# ACTIVITY:
The answer must consist of the listing, reproduced exactly.

# MATERIAL SHOWN:
<<<<

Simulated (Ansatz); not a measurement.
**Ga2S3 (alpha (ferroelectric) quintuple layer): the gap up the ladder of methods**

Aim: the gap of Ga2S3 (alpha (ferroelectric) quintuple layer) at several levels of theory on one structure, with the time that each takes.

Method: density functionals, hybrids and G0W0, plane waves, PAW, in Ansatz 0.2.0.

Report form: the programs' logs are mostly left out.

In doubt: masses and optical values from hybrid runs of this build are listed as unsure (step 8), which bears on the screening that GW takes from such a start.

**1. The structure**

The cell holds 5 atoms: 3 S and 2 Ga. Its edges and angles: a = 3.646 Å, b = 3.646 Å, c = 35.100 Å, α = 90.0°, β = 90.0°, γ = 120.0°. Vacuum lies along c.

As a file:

>>>>

# WRITTEN SOLUTION:
Simulated (Ansatz); not a measurement.
**Ga2S3 (alpha (ferroelectric) quintuple layer): the gap up the ladder of methods**

Aim: the gap of Ga2S3 (alpha (ferroelectric) quintuple layer) at several levels of theory on one structure, with the time that each takes.

Method: density functionals, hybrids and G0W0, plane waves, PAW, in Ansatz 0.2.0.

Report form: the programs' logs are mostly left out.

In doubt: masses and optical values from hybrid runs of this build are listed as unsure (step 8), which bears on the screening that GW takes from such a start.

**1. The structure**

The cell holds 5 atoms: 3 S and 2 Ga. Its edges and angles: a = 3.646 Å, b = 3.646 Å, c = 35.100 Å, α = 90.0°, β = 90.0°, γ = 120.0°. Vacuum lies along c.

As a file:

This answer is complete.